SOURCE INFORMATION:
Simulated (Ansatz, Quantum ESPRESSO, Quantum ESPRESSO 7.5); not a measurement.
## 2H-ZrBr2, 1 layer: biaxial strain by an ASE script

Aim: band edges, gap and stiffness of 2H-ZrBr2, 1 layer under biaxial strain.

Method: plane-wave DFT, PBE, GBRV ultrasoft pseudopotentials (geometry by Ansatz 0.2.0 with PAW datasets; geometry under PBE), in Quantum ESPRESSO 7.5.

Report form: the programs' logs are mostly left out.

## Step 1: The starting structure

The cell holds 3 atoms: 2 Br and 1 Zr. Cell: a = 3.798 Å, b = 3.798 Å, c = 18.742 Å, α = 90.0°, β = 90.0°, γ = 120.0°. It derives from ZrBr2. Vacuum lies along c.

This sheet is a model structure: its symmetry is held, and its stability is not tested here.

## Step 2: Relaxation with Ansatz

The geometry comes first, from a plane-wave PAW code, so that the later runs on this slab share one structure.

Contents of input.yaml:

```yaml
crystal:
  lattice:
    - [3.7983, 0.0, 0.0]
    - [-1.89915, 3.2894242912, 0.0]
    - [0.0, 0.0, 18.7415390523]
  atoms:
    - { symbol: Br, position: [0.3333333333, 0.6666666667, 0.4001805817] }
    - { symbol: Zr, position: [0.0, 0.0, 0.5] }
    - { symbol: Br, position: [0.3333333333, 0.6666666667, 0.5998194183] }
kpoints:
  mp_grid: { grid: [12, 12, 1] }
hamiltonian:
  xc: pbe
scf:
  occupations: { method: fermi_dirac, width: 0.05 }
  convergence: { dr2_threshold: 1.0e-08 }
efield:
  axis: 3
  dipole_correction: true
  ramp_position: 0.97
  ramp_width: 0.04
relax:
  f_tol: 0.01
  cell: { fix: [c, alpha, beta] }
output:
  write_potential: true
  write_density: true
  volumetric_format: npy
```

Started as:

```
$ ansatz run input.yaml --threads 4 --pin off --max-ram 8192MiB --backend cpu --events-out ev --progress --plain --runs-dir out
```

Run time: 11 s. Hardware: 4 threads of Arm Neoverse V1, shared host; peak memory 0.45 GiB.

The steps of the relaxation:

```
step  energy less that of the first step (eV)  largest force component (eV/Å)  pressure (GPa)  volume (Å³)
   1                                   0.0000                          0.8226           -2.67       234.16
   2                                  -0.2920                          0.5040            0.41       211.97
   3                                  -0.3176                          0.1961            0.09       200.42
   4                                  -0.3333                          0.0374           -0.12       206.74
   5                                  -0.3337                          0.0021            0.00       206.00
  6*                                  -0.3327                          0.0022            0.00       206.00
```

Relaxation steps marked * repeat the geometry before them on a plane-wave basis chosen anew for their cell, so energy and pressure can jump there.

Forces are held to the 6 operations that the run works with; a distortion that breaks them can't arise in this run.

ACTIVITY: The required answer is the exact run of lines above starting at the line with "Aim: band edges, gap" and ending at the line with "## Step 1: The starting structure", with both ends present.

TASK SOLUTION:
Aim: band edges, gap and stiffness of 2H-ZrBr2, 1 layer under biaxial strain.

Method: plane-wave DFT, PBE, GBRV ultrasoft pseudopotentials (geometry by Ansatz 0.2.0 with PAW datasets; geometry under PBE), in Quantum ESPRESSO 7.5.

Report form: the programs' logs are mostly left out.

## Step 1: The starting structure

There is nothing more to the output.